#### Assigned task
Please write out every record below exactly as it stands.

━━━ Records provided

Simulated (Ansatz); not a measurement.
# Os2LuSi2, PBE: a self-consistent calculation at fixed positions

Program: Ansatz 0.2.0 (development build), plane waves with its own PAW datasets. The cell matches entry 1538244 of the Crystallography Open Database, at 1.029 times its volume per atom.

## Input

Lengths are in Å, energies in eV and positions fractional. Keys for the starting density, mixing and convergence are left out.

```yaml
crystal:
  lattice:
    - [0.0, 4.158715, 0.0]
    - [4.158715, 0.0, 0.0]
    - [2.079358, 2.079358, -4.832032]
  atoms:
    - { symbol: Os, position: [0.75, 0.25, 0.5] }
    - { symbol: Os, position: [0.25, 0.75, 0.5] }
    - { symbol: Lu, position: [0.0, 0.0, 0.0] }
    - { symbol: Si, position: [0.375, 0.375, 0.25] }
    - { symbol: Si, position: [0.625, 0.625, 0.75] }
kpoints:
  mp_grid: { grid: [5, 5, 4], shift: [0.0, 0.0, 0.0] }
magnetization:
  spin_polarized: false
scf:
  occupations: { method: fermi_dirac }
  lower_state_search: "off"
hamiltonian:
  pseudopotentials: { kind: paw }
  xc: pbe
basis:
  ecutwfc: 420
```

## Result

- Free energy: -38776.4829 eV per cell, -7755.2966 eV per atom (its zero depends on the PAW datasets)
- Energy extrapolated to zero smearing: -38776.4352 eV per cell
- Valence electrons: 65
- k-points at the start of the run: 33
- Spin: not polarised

━━━━━━

#### Worked solution
Simulated (Ansatz); not a measurement.
# Os2LuSi2, PBE: a self-consistent calculation at fixed positions

Program: Ansatz 0.2.0 (development build), plane waves with its own PAW datasets. The cell matches entry 1538244 of the Crystallography Open Database, at 1.029 times its volume per atom.

## Input

Lengths are in Å, energies in eV and positions fractional. Keys for the starting density, mixing and convergence are left out.

```yaml
crystal:
  lattice:
    - [0.0, 4.158715, 0.0]
    - [4.158715, 0.0, 0.0]
    - [2.079358, 2.079358, -4.832032]
  atoms:
    - { symbol: Os, position: [0.75, 0.25, 0.5] }
    - { symbol: Os, position: [0.25, 0.75, 0.5] }
    - { symbol: Lu, position: [0.0, 0.0, 0.0] }
    - { symbol: Si, position: [0.375, 0.375, 0.25] }
    - { symbol: Si, position: [0.625, 0.625, 0.75] }
kpoints:
  mp_grid: { grid: [5, 5, 4], shift: [0.0, 0.0, 0.0] }
magnetization:
  spin_polarized: false
scf:
  occupations: { method: fermi_dirac }
  lower_state_search: "off"
hamiltonian:
  pseudopotentials: { kind: paw }
  xc: pbe
basis:
  ecutwfc: 420
```

## Result

- Free energy: -38776.4829 eV per cell, -7755.2966 eV per atom (its zero depends on the PAW datasets)
- Energy extrapolated to zero smearing: -38776.4352 eV per cell
- Valence electrons: 65
- k-points at the start of the run: 33
- Spin: not polarised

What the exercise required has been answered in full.